- ASSIGNED TASK
Copy out the first line of the listing and every line after it, exactly, until you have copied the line containing "An open shell".

- DATA LISTING
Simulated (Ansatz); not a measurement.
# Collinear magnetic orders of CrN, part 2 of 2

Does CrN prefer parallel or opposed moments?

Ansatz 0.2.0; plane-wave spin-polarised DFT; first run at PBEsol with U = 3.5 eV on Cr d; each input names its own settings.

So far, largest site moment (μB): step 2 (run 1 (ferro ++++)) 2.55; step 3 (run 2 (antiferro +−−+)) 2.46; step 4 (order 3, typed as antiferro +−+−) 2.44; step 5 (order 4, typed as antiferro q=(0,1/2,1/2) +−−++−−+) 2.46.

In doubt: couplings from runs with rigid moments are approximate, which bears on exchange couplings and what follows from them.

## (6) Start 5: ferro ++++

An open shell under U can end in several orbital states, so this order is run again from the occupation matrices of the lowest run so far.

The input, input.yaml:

- REPLY
Simulated (Ansatz); not a measurement.
# Collinear magnetic orders of CrN, part 2 of 2

Does CrN prefer parallel or opposed moments?

Ansatz 0.2.0; plane-wave spin-polarised DFT; first run at PBEsol with U = 3.5 eV on Cr d; each input names its own settings.

So far, largest site moment (μB): step 2 (run 1 (ferro ++++)) 2.55; step 3 (run 2 (antiferro +−−+)) 2.46; step 4 (order 3, typed as antiferro +−+−) 2.44; step 5 (order 4, typed as antiferro q=(0,1/2,1/2) +−−++−−+) 2.46.

In doubt: couplings from runs with rigid moments are approximate, which bears on exchange couplings and what follows from them.

## (6) Start 5: ferro ++++

An open shell under U can end in several orbital states, so this order is run again from the occupation matrices of the lowest run so far.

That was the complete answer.